Beginning with the first line, please return the entries exactly through the line that contains "The lattice parameter a grows", and leave out all later lines.

**SUPPLIED MATERIAL:**
━━━━━━━━━━━━━━━━━━━━━━━━━━━━━━

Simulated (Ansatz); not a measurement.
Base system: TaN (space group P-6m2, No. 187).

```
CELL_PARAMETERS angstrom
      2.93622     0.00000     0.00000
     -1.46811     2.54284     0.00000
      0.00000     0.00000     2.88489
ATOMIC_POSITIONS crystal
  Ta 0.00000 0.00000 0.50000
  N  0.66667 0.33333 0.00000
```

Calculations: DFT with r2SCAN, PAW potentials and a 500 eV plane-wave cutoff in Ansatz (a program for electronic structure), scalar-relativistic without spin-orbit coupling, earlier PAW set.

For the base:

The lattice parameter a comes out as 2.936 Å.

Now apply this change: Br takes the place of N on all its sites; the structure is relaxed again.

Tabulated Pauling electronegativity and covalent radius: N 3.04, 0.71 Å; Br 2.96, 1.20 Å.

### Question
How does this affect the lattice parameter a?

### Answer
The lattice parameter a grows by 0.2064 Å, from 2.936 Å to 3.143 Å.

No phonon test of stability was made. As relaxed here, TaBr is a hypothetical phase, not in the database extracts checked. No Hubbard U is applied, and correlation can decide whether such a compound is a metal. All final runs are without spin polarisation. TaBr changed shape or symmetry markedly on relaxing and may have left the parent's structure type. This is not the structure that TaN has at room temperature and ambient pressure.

━━━━━━━━━━━━━━━━━━━━━━━━━━━━━━

**ANSWER AREA:**
Simulated (Ansatz); not a measurement.
Base system: TaN (space group P-6m2, No. 187).

```
CELL_PARAMETERS angstrom
      2.93622     0.00000     0.00000
     -1.46811     2.54284     0.00000
      0.00000     0.00000     2.88489
ATOMIC_POSITIONS crystal
  Ta 0.00000 0.00000 0.50000
  N  0.66667 0.33333 0.00000
```

Calculations: DFT with r2SCAN, PAW potentials and a 500 eV plane-wave cutoff in Ansatz (a program for electronic structure), scalar-relativistic without spin-orbit coupling, earlier PAW set.

For the base:

The lattice parameter a comes out as 2.936 Å.

Now apply this change: Br takes the place of N on all its sites; the structure is relaxed again.

Tabulated Pauling electronegativity and covalent radius: N 3.04, 0.71 Å; Br 2.96, 1.20 Å.

### Question
How does this affect the lattice parameter a?

### Answer
The lattice parameter a grows by 0.2064 Å, from 2.936 Å to 3.143 Å.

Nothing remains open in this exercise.